> **Work item**: Below are the records; output them exactly from the first line through the line with "# Atomic calculation, with", stopping there.

===
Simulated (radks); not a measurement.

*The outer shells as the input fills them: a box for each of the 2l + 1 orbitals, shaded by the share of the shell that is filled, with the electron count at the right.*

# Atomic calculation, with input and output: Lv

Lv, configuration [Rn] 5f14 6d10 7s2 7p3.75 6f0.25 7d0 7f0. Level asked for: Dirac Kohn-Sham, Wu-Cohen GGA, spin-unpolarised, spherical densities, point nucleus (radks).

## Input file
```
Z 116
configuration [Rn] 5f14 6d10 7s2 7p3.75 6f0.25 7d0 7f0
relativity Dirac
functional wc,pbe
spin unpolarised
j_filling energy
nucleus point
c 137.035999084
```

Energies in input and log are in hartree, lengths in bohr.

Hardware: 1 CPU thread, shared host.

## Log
===

> **Response**:
Simulated (radks); not a measurement.

*The outer shells as the input fills them: a box for each of the 2l + 1 orbitals, shaded by the share of the shell that is filled, with the electron count at the right.*

# Atomic calculation, with input and output: Lv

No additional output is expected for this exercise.